=====
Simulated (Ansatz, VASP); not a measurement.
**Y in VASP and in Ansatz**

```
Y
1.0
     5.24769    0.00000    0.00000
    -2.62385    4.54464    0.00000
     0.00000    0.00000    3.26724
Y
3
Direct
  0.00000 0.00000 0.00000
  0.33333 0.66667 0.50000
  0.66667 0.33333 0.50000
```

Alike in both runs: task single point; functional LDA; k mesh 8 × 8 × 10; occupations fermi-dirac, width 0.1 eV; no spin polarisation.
=====

## Work item
Extract the whole listing, character for character.

## Response
Simulated (Ansatz, VASP); not a measurement.
**Y in VASP and in Ansatz**

```
Y
1.0
     5.24769    0.00000    0.00000
    -2.62385    4.54464    0.00000
     0.00000    0.00000    3.26724
Y
3
Direct
  0.00000 0.00000 0.00000
  0.33333 0.66667 0.50000
  0.66667 0.33333 0.50000
```

Alike in both runs: task single point; functional LDA; k mesh 8 × 8 × 10; occupations fermi-dirac, width 0.1 eV; no spin polarisation.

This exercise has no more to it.